□ □ □ □ □

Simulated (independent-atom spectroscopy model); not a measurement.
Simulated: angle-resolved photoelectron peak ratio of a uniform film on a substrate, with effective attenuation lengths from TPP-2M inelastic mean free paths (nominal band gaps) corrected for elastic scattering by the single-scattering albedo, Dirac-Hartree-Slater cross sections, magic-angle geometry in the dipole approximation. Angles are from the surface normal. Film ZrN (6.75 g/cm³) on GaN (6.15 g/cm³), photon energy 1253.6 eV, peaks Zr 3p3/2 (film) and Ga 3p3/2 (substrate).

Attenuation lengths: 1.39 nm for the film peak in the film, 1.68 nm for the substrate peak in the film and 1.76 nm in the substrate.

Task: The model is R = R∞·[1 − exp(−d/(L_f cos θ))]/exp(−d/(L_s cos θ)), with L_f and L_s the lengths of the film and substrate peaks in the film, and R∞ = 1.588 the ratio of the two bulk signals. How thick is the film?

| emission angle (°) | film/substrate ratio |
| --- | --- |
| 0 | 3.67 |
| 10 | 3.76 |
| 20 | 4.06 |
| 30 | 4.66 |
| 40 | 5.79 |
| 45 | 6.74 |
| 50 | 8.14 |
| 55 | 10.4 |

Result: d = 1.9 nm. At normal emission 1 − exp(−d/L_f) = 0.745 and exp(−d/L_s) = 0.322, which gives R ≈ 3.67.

□ □ □ □ □

Work request:
Copy the entries above exactly, but only from the line holding "Simulated: angle-resolved photoelectron" through the line holding "55 | 10.4 |", both included.

Your response:
Simulated: angle-resolved photoelectron peak ratio of a uniform film on a substrate, with effective attenuation lengths from TPP-2M inelastic mean free paths (nominal band gaps) corrected for elastic scattering by the single-scattering albedo, Dirac-Hartree-Slater cross sections, magic-angle geometry in the dipole approximation. Angles are from the surface normal. Film ZrN (6.75 g/cm³) on GaN (6.15 g/cm³), photon energy 1253.6 eV, peaks Zr 3p3/2 (film) and Ga 3p3/2 (substrate).

Attenuation lengths: 1.39 nm for the film peak in the film, 1.68 nm for the substrate peak in the film and 1.76 nm in the substrate.

Task: The model is R = R∞·[1 − exp(−d/(L_f cos θ))]/exp(−d/(L_s cos θ)), with L_f and L_s the lengths of the film and substrate peaks in the film, and R∞ = 1.588 the ratio of the two bulk signals. How thick is the film?

| emission angle (°) | film/substrate ratio |
| --- | --- |
| 0 | 3.67 |
| 10 | 3.76 |
| 20 | 4.06 |
| 30 | 4.66 |
| 40 | 5.79 |
| 45 | 6.74 |
| 50 | 8.14 |
| 55 | 10.4 |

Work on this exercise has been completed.